### Work instruction
Below are some records. Return exactly the lines from the one with "Known beforehand: the" to the one with "Each atom starts", and nothing else.

Start of Given entries

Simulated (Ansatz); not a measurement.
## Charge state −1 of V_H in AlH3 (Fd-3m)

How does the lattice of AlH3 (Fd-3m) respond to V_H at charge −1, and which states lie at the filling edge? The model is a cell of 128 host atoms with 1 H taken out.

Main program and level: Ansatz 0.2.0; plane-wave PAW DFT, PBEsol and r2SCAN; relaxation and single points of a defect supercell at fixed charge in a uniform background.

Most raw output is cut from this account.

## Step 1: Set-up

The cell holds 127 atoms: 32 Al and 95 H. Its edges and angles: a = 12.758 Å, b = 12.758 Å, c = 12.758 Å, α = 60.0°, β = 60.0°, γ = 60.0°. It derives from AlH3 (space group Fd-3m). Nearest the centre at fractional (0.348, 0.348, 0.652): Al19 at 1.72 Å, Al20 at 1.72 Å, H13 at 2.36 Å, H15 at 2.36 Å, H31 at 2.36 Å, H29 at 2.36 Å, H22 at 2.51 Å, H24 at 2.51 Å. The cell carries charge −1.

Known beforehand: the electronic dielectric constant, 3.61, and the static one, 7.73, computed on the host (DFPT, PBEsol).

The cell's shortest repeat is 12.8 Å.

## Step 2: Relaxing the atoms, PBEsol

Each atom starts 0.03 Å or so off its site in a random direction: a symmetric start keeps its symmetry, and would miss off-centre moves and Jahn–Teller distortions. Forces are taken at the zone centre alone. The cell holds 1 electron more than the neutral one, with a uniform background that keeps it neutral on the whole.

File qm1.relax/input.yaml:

End of Given entries

### Response area
Known beforehand: the electronic dielectric constant, 3.61, and the static one, 7.73, computed on the host (DFPT, PBEsol).

The cell's shortest repeat is 12.8 Å.

## Step 2: Relaxing the atoms, PBEsol

Each atom starts 0.03 Å or so off its site in a random direction: a symmetric start keeps its symmetry, and would miss off-centre moves and Jahn–Teller distortions. Forces are taken at the zone centre alone. The cell holds 1 electron more than the neutral one, with a uniform background that keeps it neutral on the whole.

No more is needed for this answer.